Work instruction: Before anything else, copy every record below exactly as it stands.

Data for analysis:
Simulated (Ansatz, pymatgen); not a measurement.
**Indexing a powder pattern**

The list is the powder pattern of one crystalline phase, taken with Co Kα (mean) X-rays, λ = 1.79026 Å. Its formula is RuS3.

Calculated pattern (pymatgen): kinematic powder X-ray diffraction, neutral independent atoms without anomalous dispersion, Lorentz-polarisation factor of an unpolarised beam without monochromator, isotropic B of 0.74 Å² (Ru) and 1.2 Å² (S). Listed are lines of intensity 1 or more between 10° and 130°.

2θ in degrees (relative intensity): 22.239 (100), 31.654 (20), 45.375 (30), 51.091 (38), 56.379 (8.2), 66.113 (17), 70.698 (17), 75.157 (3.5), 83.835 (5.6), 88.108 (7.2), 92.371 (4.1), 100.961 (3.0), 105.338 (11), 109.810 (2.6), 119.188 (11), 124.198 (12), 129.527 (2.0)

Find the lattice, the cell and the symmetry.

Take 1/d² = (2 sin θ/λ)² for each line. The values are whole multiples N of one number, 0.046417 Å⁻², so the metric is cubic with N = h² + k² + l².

Result:
Simulated (Ansatz, pymatgen); not a measurement.
**Indexing a powder pattern**

The list is the powder pattern of one crystalline phase, taken with Co Kα (mean) X-rays, λ = 1.79026 Å. Its formula is RuS3.

Calculated pattern (pymatgen): kinematic powder X-ray diffraction, neutral independent atoms without anomalous dispersion, Lorentz-polarisation factor of an unpolarised beam without monochromator, isotropic B of 0.74 Å² (Ru) and 1.2 Å² (S). Listed are lines of intensity 1 or more between 10° and 130°.

2θ in degrees (relative intensity): 22.239 (100), 31.654 (20), 45.375 (30), 51.091 (38), 56.379 (8.2), 66.113 (17), 70.698 (17), 75.157 (3.5), 83.835 (5.6), 88.108 (7.2), 92.371 (4.1), 100.961 (3.0), 105.338 (11), 109.810 (2.6), 119.188 (11), 124.198 (12), 129.527 (2.0)

Find the lattice, the cell and the symmetry.

Take 1/d² = (2 sin θ/λ)² for each line. The values are whole multiples N of one number, 0.046417 Å⁻², so the metric is cubic with N = h² + k² + l².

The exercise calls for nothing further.